## Work task
In the listing below, find the line containing "Cell: a structure" and the line containing "201Hg: I = 3/2, Q". Repeat exactly those two lines and every line between them, nothing more.

BEGIN

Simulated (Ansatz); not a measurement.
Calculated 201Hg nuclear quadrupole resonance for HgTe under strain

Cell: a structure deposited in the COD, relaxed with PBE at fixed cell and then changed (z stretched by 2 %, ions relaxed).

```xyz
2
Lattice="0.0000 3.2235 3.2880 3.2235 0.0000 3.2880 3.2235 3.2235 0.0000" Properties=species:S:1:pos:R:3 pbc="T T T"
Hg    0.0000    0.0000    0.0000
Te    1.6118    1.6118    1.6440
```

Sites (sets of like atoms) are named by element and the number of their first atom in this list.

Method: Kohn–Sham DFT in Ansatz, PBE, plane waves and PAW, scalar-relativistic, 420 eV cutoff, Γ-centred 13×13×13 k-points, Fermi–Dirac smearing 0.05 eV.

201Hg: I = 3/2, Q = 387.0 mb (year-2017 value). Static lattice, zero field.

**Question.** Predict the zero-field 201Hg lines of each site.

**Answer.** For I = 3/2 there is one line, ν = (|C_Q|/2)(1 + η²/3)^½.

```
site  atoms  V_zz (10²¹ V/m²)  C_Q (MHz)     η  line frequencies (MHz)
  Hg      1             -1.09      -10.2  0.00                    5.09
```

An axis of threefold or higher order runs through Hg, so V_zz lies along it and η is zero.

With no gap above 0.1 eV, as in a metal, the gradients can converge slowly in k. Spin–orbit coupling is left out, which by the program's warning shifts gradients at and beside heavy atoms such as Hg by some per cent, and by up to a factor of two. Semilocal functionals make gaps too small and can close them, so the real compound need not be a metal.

END

## Reply
Cell: a structure deposited in the COD, relaxed with PBE at fixed cell and then changed (z stretched by 2 %, ions relaxed).

```xyz
2
Lattice="0.0000 3.2235 3.2880 3.2235 0.0000 3.2880 3.2235 3.2235 0.0000" Properties=species:S:1:pos:R:3 pbc="T T T"
Hg    0.0000    0.0000    0.0000
Te    1.6118    1.6118    1.6440
```

Sites (sets of like atoms) are named by element and the number of their first atom in this list.

Method: Kohn–Sham DFT in Ansatz, PBE, plane waves and PAW, scalar-relativistic, 420 eV cutoff, Γ-centred 13×13×13 k-points, Fermi–Dirac smearing 0.05 eV.

201Hg: I = 3/2, Q = 387.0 mb (year-2017 value). Static lattice, zero field.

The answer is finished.